WORK ORDER: Could you restate word for word every line of the records below, from the first one to the one holding "Isolated molecules relaxed"?

DATA SECTION:
%%

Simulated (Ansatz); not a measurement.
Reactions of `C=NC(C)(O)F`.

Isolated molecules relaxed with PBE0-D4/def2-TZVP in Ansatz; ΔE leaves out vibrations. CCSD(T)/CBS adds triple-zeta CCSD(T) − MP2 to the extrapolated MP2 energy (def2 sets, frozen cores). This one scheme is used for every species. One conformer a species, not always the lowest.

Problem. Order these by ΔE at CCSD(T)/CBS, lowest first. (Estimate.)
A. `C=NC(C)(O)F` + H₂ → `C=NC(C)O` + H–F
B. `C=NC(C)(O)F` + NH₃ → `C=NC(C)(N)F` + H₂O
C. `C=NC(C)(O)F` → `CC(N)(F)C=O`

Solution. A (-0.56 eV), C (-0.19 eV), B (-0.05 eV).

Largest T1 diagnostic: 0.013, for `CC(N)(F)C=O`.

%%

ANSWER BOX:
Simulated (Ansatz); not a measurement.
Reactions of `C=NC(C)(O)F`.

Isolated molecules relaxed with PBE0-D4/def2-TZVP in Ansatz; ΔE leaves out vibrations. CCSD(T)/CBS adds triple-zeta CCSD(T) − MP2 to the extrapolated MP2 energy (def2 sets, frozen cores). This one scheme is used for every species. One conformer a species, not always the lowest.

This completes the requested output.